<<<<

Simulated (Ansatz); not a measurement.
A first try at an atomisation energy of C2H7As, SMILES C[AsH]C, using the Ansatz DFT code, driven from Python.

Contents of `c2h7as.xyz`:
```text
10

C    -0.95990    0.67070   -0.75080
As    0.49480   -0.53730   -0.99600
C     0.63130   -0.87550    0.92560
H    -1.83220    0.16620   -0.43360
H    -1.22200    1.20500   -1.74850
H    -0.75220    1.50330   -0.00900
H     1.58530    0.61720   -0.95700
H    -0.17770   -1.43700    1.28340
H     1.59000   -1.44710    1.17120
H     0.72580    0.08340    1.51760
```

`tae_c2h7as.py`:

>>>>

- **Action item**
What is needed is an exact copy of all the entries.

- **Exercise solution**
Simulated (Ansatz); not a measurement.
A first try at an atomisation energy of C2H7As, SMILES C[AsH]C, using the Ansatz DFT code, driven from Python.

Contents of `c2h7as.xyz`:
```text
10

C    -0.95990    0.67070   -0.75080
As    0.49480   -0.53730   -0.99600
C     0.63130   -0.87550    0.92560
H    -1.83220    0.16620   -0.43360
H    -1.22200    1.20500   -1.74850
H    -0.75220    1.50330   -0.00900
H     1.58530    0.61720   -0.95700
H    -0.17770   -1.43700    1.28340
H     1.59000   -1.44710    1.17120
H     0.72580    0.08340    1.51760
```

`tae_c2h7as.py`:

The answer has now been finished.